#### [Work request]
Repeat exactly the lines from the start of the material below up to and including the "The change: cell" line.

#### [Given records]
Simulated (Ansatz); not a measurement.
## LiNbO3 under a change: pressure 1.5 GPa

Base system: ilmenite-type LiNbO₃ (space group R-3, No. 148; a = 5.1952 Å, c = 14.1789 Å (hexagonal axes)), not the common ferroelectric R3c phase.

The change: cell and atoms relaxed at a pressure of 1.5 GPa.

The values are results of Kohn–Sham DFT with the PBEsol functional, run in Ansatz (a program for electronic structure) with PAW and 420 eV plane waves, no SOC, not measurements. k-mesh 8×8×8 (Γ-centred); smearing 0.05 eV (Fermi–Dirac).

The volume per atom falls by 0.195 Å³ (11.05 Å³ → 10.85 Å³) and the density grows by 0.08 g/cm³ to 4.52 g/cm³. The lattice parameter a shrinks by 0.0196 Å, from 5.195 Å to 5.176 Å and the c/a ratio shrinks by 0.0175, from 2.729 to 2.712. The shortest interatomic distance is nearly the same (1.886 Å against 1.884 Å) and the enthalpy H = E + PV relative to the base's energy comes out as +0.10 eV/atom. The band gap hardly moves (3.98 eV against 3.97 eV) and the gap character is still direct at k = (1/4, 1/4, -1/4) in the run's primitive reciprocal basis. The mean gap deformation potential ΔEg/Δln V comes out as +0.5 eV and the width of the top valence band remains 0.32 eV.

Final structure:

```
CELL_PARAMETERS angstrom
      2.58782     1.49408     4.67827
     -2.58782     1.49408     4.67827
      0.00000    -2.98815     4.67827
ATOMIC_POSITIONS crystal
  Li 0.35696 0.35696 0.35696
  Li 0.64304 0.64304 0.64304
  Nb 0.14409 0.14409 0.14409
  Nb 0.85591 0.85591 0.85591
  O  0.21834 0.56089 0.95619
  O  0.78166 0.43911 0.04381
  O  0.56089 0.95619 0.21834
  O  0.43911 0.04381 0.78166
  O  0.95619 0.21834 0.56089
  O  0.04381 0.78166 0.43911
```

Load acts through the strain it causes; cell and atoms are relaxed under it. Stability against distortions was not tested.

#### [Exercise answer]
Simulated (Ansatz); not a measurement.
## LiNbO3 under a change: pressure 1.5 GPa

Base system: ilmenite-type LiNbO₃ (space group R-3, No. 148; a = 5.1952 Å, c = 14.1789 Å (hexagonal axes)), not the common ferroelectric R3c phase.

The change: cell and atoms relaxed at a pressure of 1.5 GPa.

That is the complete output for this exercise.